Repeat the entries below exactly. Begin with the first line and end with the line that contains "How well does".

- Data extract -
━━━━
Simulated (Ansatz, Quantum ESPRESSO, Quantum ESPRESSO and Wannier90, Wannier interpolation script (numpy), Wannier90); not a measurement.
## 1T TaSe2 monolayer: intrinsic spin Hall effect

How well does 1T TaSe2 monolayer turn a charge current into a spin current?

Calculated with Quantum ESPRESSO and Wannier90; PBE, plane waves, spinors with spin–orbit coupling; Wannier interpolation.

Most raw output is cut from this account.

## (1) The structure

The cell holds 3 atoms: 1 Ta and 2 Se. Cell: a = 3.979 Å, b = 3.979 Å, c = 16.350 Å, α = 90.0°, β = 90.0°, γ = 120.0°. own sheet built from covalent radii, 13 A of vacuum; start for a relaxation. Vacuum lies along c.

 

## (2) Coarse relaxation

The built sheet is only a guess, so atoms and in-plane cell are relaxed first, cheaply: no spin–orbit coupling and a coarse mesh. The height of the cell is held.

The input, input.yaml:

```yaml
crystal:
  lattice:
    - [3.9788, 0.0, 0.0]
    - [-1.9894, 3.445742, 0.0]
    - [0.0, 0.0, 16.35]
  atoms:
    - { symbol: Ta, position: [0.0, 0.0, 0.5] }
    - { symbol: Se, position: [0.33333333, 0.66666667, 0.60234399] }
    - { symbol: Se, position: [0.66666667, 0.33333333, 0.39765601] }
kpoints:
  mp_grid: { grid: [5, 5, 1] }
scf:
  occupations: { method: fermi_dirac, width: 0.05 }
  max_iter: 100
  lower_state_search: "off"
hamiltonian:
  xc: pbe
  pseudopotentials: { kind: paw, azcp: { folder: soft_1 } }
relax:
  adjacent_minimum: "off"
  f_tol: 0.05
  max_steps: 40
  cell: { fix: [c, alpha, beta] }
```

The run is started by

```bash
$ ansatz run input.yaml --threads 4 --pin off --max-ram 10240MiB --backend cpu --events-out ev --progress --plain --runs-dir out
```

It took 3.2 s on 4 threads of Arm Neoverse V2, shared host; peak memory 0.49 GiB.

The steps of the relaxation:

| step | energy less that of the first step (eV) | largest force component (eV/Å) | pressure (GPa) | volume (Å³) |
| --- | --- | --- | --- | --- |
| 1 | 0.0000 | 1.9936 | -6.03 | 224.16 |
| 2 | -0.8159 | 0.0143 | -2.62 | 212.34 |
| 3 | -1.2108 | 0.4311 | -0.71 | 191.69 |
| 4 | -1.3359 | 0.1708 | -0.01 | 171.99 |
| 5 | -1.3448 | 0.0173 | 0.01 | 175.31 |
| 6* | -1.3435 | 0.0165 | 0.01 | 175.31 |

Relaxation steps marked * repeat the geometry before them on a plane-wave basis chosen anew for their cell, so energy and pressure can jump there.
━━━━

- Exercise answer -
Simulated (Ansatz, Quantum ESPRESSO, Quantum ESPRESSO and Wannier90, Wannier interpolation script (numpy), Wannier90); not a measurement.
## 1T TaSe2 monolayer: intrinsic spin Hall effect

How well does 1T TaSe2 monolayer turn a charge current into a spin current?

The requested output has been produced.